All entries below must be reproduced without a single change.

[DATA SECTION — start]

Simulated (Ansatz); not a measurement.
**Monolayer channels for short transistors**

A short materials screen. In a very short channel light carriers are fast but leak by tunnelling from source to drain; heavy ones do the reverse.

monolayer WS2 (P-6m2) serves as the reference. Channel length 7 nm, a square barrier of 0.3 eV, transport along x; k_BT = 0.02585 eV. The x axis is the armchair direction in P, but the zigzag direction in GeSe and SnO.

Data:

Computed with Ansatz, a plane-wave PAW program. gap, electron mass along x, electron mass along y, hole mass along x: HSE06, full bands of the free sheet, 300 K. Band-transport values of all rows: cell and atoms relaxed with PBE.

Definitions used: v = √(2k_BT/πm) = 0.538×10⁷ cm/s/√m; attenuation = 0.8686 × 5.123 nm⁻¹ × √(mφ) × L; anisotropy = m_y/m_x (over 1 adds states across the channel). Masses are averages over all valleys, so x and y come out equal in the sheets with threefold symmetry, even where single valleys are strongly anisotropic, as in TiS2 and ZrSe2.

[DATA SECTION — finish]

> _TASK OUTPUT_:
Simulated (Ansatz); not a measurement.
**Monolayer channels for short transistors**

A short materials screen. In a very short channel light carriers are fast but leak by tunnelling from source to drain; heavy ones do the reverse.

monolayer WS2 (P-6m2) serves as the reference. Channel length 7 nm, a square barrier of 0.3 eV, transport along x; k_BT = 0.02585 eV. The x axis is the armchair direction in P, but the zigzag direction in GeSe and SnO.

Data:

Computed with Ansatz, a plane-wave PAW program. gap, electron mass along x, electron mass along y, hole mass along x: HSE06, full bands of the free sheet, 300 K. Band-transport values of all rows: cell and atoms relaxed with PBE.

Definitions used: v = √(2k_BT/πm) = 0.538×10⁷ cm/s/√m; attenuation = 0.8686 × 5.123 nm⁻¹ × √(mφ) × L; anisotropy = m_y/m_x (over 1 adds states across the channel). Masses are averages over all valleys, so x and y come out equal in the sheets with threefold symmetry, even where single valleys are strongly anisotropic, as in TiS2 and ZrSe2.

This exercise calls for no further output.